Work item -
Give every line of the listing word for word, beginning at the first and including the line with "Here is a CP2K 2026.2 calculation." as the last.

* * * * *

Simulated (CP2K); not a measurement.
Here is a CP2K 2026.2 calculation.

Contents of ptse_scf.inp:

* * * * *

Answer area -
Simulated (CP2K); not a measurement.
Here is a CP2K 2026.2 calculation.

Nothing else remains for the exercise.